### Required action
Please give back word for word the lines below, from the first one through the one with "Input file for".

### Information
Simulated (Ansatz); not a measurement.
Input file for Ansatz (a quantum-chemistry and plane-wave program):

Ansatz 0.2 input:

### Exercise response
Simulated (Ansatz); not a measurement.
Input file for Ansatz (a quantum-chemistry and plane-wave program):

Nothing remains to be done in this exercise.